— REQUIRED ACTION —
As you work through the listing, transcribe every line exactly as it reads.

— DATA SUPPLIED —
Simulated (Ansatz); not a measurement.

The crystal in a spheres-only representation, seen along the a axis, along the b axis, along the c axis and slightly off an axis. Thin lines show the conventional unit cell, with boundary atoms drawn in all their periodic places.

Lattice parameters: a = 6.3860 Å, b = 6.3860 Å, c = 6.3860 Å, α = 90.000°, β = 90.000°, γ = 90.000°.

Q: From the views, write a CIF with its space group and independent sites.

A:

— TASK SOLUTION —
Simulated (Ansatz); not a measurement.

The crystal in a spheres-only representation, seen along the a axis, along the b axis, along the c axis and slightly off an axis. Thin lines show the conventional unit cell, with boundary atoms drawn in all their periodic places.

Lattice parameters: a = 6.3860 Å, b = 6.3860 Å, c = 6.3860 Å, α = 90.000°, β = 90.000°, γ = 90.000°.

Q: From the views, write a CIF with its space group and independent sites.

A:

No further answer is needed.